Task item >>
Transcribe the listing word for word. Begin at its first line and end with the line containing "Estimate the dispersion correction.".

Data extracts >>
Content starts

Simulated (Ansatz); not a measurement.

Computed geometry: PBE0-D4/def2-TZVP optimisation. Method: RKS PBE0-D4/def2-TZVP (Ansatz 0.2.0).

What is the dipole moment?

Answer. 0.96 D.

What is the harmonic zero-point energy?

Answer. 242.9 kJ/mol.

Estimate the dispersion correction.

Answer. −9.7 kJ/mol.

Content ends

Task solution >>
Simulated (Ansatz); not a measurement.

Computed geometry: PBE0-D4/def2-TZVP optimisation. Method: RKS PBE0-D4/def2-TZVP (Ansatz 0.2.0).

What is the dipole moment?

Answer. 0.96 D.

What is the harmonic zero-point energy?

Answer. 242.9 kJ/mol.

Estimate the dispersion correction.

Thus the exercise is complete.